» Excerpted data:
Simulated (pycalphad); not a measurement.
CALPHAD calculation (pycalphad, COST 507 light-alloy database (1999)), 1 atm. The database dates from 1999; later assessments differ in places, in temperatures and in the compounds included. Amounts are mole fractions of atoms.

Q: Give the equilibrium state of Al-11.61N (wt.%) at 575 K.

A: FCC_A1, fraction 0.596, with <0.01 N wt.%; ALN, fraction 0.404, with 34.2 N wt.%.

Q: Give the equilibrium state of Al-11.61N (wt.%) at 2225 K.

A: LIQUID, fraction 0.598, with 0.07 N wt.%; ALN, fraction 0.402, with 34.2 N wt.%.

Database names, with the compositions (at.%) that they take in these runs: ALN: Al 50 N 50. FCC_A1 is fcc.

» Requirement:
An exact copy of the data is needed, running from its first line through the line that holds "A: LIQUID, fraction", and nothing beyond that.

» Task response:
Simulated (pycalphad); not a measurement.
CALPHAD calculation (pycalphad, COST 507 light-alloy database (1999)), 1 atm. The database dates from 1999; later assessments differ in places, in temperatures and in the compounds included. Amounts are mole fractions of atoms.

Q: Give the equilibrium state of Al-11.61N (wt.%) at 575 K.

A: FCC_A1, fraction 0.596, with <0.01 N wt.%; ALN, fraction 0.404, with 34.2 N wt.%.

Q: Give the equilibrium state of Al-11.61N (wt.%) at 2225 K.

A: LIQUID, fraction 0.598, with 0.07 N wt.%; ALN, fraction 0.402, with 34.2 N wt.%.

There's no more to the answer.